# Work task
Exactly the lines from the start of the data below through the line containing "single point |" must be returned, and no others.

# Provided information
-*-
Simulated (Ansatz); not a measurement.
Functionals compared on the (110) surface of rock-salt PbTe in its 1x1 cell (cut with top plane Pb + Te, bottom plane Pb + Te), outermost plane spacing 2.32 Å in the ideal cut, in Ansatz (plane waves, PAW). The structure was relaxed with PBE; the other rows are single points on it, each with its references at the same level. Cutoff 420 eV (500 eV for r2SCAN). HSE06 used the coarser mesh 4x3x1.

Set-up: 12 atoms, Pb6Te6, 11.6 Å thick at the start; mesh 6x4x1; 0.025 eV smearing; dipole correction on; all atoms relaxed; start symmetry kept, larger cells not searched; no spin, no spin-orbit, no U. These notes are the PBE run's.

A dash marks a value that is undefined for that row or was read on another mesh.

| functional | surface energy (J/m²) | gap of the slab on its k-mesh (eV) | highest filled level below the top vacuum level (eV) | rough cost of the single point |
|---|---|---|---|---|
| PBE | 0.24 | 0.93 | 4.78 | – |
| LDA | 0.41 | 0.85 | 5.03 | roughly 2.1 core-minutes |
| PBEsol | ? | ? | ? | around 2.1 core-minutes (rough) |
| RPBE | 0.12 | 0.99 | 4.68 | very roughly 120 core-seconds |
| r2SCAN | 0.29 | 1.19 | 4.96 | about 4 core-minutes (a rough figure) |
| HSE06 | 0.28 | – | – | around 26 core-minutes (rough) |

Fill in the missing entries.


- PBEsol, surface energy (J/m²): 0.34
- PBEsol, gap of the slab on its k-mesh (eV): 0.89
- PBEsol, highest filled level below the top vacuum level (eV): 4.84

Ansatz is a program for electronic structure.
-*-

# Response
Simulated (Ansatz); not a measurement.
Functionals compared on the (110) surface of rock-salt PbTe in its 1x1 cell (cut with top plane Pb + Te, bottom plane Pb + Te), outermost plane spacing 2.32 Å in the ideal cut, in Ansatz (plane waves, PAW). The structure was relaxed with PBE; the other rows are single points on it, each with its references at the same level. Cutoff 420 eV (500 eV for r2SCAN). HSE06 used the coarser mesh 4x3x1.

Set-up: 12 atoms, Pb6Te6, 11.6 Å thick at the start; mesh 6x4x1; 0.025 eV smearing; dipole correction on; all atoms relaxed; start symmetry kept, larger cells not searched; no spin, no spin-orbit, no U. These notes are the PBE run's.

A dash marks a value that is undefined for that row or was read on another mesh.

| functional | surface energy (J/m²) | gap of the slab on its k-mesh (eV) | highest filled level below the top vacuum level (eV) | rough cost of the single point |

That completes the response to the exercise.